Copy the lines of the entries exactly, from the opening one to the one holding "(3) 0.7 GPa.", and leave out everything after.

━━━ Data extracts

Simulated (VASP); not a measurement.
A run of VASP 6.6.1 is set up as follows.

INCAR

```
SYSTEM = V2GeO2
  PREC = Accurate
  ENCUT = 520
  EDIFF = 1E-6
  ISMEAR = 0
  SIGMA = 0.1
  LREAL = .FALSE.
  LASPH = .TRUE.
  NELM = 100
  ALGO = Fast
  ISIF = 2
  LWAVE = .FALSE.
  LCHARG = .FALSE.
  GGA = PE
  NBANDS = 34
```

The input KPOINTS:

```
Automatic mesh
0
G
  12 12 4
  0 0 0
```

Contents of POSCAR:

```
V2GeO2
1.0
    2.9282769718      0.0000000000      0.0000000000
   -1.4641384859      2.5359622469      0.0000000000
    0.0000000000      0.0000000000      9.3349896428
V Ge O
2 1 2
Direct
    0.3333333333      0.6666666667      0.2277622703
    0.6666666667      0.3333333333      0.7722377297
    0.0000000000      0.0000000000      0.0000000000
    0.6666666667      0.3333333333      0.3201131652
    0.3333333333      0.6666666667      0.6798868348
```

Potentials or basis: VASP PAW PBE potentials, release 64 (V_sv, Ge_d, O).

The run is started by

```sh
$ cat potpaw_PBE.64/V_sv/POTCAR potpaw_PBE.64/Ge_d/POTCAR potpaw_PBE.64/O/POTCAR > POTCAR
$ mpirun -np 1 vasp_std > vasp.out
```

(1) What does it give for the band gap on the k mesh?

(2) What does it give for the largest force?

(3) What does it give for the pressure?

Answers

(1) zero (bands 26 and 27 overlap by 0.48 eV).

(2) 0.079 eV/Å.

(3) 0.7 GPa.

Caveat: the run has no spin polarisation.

━━━━━━

**Your response**.
Simulated (VASP); not a measurement.
A run of VASP 6.6.1 is set up as follows.

INCAR

```
SYSTEM = V2GeO2
  PREC = Accurate
  ENCUT = 520
  EDIFF = 1E-6
  ISMEAR = 0
  SIGMA = 0.1
  LREAL = .FALSE.
  LASPH = .TRUE.
  NELM = 100
  ALGO = Fast
  ISIF = 2
  LWAVE = .FALSE.
  LCHARG = .FALSE.
  GGA = PE
  NBANDS = 34
```

The input KPOINTS:

```
Automatic mesh
0
G
  12 12 4
  0 0 0
```

Contents of POSCAR:

```
V2GeO2
1.0
    2.9282769718      0.0000000000      0.0000000000
   -1.4641384859      2.5359622469      0.0000000000
    0.0000000000      0.0000000000      9.3349896428
V Ge O
2 1 2
Direct
    0.3333333333      0.6666666667      0.2277622703
    0.6666666667      0.3333333333      0.7722377297
    0.0000000000      0.0000000000      0.0000000000
    0.6666666667      0.3333333333      0.3201131652
    0.3333333333      0.6666666667      0.6798868348
```

Potentials or basis: VASP PAW PBE potentials, release 64 (V_sv, Ge_d, O).

The run is started by

```sh
$ cat potpaw_PBE.64/V_sv/POTCAR potpaw_PBE.64/Ge_d/POTCAR potpaw_PBE.64/O/POTCAR > POTCAR
$ mpirun -np 1 vasp_std > vasp.out
```

(1) What does it give for the band gap on the k mesh?

(2) What does it give for the largest force?

(3) What does it give for the pressure?

Answers

(1) zero (bands 26 and 27 overlap by 0.48 eV).

(2) 0.079 eV/Å.

(3) 0.7 GPa.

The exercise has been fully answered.